▶ _Work request_
Your output should be the lines from the start of the data through the line containing "Method: Ansatz 0.2.0, DFT", exactly and nothing more.

▶ _Material provided_
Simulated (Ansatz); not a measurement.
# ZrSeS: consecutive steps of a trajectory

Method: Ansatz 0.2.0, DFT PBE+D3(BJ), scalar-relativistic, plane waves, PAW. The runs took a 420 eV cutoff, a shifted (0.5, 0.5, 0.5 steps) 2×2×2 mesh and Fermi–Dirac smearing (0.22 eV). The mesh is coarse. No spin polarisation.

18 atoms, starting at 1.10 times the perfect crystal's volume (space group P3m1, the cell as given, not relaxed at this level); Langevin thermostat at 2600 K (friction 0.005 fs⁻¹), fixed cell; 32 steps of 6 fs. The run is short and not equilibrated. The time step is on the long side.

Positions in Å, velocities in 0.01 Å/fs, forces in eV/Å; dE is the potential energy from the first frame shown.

▶ _Result_
Simulated (Ansatz); not a measurement.
# ZrSeS: consecutive steps of a trajectory

Method: Ansatz 0.2.0, DFT PBE+D3(BJ), scalar-relativistic, plane waves, PAW. The runs took a 420 eV cutoff, a shifted (0.5, 0.5, 0.5 steps) 2×2×2 mesh and Fermi–Dirac smearing (0.22 eV). The mesh is coarse. No spin polarisation.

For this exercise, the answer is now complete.